━━━

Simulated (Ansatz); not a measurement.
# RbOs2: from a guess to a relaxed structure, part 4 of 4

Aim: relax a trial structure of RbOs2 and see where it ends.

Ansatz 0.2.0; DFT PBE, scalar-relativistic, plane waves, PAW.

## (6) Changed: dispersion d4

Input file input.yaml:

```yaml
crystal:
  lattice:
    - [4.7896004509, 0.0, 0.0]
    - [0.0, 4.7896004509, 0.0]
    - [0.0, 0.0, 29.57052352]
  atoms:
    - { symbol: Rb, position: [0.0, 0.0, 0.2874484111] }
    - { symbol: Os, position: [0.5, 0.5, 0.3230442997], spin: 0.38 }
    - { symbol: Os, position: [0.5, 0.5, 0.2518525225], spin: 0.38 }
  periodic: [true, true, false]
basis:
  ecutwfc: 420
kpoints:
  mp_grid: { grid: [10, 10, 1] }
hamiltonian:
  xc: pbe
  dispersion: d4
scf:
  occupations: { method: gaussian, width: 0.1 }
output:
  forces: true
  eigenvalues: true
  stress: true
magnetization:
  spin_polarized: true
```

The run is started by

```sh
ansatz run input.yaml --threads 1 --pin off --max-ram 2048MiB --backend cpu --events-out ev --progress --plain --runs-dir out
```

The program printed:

━━━

__TASK ITEM__. Beginning at the first line of the data above, retype each line until you reach the line containing "## (6) Changed: dispersion d4", and include that one too. Add nothing else.

__RESPONSE BOX__.
Simulated (Ansatz); not a measurement.
# RbOs2: from a guess to a relaxed structure, part 4 of 4

Aim: relax a trial structure of RbOs2 and see where it ends.

Ansatz 0.2.0; DFT PBE, scalar-relativistic, plane waves, PAW.

## (6) Changed: dispersion d4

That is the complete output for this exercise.